■ REQUIRED ACTION: Your output should be every line below, copied exactly.

■ DATASET:
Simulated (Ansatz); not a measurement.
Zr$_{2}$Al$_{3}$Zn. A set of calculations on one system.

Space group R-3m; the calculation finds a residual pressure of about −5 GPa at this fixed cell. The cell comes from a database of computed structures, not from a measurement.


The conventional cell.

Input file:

■ WRITTEN ANSWER:
Simulated (Ansatz); not a measurement.
Zr$_{2}$Al$_{3}$Zn. A set of calculations on one system.

Space group R-3m; the calculation finds a residual pressure of about −5 GPa at this fixed cell. The cell comes from a database of computed structures, not from a measurement.


The conventional cell.

Input file:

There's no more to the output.